WORK ORDER: Return the data below exactly, stopping after the line with "Answer: It converged.".

== == ==

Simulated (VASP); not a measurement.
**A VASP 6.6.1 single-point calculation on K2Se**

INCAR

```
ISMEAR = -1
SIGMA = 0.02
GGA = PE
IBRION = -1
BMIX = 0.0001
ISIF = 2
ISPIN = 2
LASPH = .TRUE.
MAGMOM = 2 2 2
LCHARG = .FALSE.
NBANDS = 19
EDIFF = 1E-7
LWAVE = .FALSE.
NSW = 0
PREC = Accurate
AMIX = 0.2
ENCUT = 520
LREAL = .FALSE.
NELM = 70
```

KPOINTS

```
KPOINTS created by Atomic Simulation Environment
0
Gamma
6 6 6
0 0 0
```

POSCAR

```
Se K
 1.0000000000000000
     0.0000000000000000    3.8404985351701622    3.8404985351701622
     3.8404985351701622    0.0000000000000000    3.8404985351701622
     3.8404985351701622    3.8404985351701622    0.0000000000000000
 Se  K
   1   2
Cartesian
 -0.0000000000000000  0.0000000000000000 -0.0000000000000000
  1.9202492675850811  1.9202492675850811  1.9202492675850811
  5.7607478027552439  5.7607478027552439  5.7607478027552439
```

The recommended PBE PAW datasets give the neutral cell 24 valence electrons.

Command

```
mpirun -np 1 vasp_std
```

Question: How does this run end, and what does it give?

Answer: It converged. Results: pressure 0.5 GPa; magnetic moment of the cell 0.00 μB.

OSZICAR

== == ==

TASK RESULT:
Simulated (VASP); not a measurement.
**A VASP 6.6.1 single-point calculation on K2Se**

INCAR

```
ISMEAR = -1
SIGMA = 0.02
GGA = PE
IBRION = -1
BMIX = 0.0001
ISIF = 2
ISPIN = 2
LASPH = .TRUE.
MAGMOM = 2 2 2
LCHARG = .FALSE.
NBANDS = 19
EDIFF = 1E-7
LWAVE = .FALSE.
NSW = 0
PREC = Accurate
AMIX = 0.2
ENCUT = 520
LREAL = .FALSE.
NELM = 70
```

KPOINTS

```
KPOINTS created by Atomic Simulation Environment
0
Gamma
6 6 6
0 0 0
```

POSCAR

```
Se K
 1.0000000000000000
     0.0000000000000000    3.8404985351701622    3.8404985351701622
     3.8404985351701622    0.0000000000000000    3.8404985351701622
     3.8404985351701622    3.8404985351701622    0.0000000000000000
 Se  K
   1   2
Cartesian
 -0.0000000000000000  0.0000000000000000 -0.0000000000000000
  1.9202492675850811  1.9202492675850811  1.9202492675850811
  5.7607478027552439  5.7607478027552439  5.7607478027552439
```

The recommended PBE PAW datasets give the neutral cell 24 valence electrons.

Command

```
mpirun -np 1 vasp_std
```

Question: How does this run end, and what does it give?

Answer: It converged. Results: pressure 0.5 GPa; magnetic moment of the cell 0.00 μB.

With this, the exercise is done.